##### Supplied records
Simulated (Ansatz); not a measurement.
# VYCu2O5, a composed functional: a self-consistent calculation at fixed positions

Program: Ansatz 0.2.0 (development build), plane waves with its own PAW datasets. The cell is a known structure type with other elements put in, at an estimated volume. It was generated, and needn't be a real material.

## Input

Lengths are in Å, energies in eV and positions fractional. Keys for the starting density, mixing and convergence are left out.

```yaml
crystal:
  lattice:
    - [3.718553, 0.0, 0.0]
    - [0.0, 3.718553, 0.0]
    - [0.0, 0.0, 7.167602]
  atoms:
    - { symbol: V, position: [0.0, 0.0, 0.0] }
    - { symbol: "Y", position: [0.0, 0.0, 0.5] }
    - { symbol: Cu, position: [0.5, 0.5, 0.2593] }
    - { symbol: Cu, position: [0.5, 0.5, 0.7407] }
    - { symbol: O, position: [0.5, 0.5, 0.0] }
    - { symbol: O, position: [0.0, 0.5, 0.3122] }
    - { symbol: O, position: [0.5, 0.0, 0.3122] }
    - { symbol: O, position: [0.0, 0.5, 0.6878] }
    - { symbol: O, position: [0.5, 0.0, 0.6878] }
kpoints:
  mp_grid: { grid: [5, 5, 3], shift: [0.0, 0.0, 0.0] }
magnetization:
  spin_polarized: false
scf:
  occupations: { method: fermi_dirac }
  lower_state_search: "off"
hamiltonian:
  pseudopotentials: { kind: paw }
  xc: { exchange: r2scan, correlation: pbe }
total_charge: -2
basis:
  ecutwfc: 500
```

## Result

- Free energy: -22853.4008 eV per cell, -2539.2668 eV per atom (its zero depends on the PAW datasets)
##########

**Work item:**
The records above are to be printed in full, exactly as they appear.

**Written answer:**
Simulated (Ansatz); not a measurement.
# VYCu2O5, a composed functional: a self-consistent calculation at fixed positions

Program: Ansatz 0.2.0 (development build), plane waves with its own PAW datasets. The cell is a known structure type with other elements put in, at an estimated volume. It was generated, and needn't be a real material.

## Input

Lengths are in Å, energies in eV and positions fractional. Keys for the starting density, mixing and convergence are left out.

```yaml
crystal:
  lattice:
    - [3.718553, 0.0, 0.0]
    - [0.0, 3.718553, 0.0]
    - [0.0, 0.0, 7.167602]
  atoms:
    - { symbol: V, position: [0.0, 0.0, 0.0] }
    - { symbol: "Y", position: [0.0, 0.0, 0.5] }
    - { symbol: Cu, position: [0.5, 0.5, 0.2593] }
    - { symbol: Cu, position: [0.5, 0.5, 0.7407] }
    - { symbol: O, position: [0.5, 0.5, 0.0] }
    - { symbol: O, position: [0.0, 0.5, 0.3122] }
    - { symbol: O, position: [0.5, 0.0, 0.3122] }
    - { symbol: O, position: [0.0, 0.5, 0.6878] }
    - { symbol: O, position: [0.5, 0.0, 0.6878] }
kpoints:
  mp_grid: { grid: [5, 5, 3], shift: [0.0, 0.0, 0.0] }
magnetization:
  spin_polarized: false
scf:
  occupations: { method: fermi_dirac }
  lower_state_search: "off"
hamiltonian:
  pseudopotentials: { kind: paw }
  xc: { exchange: r2scan, correlation: pbe }
total_charge: -2
basis:
  ecutwfc: 500
```

## Result

- Free energy: -22853.4008 eV per cell, -2539.2668 eV per atom (its zero depends on the PAW datasets)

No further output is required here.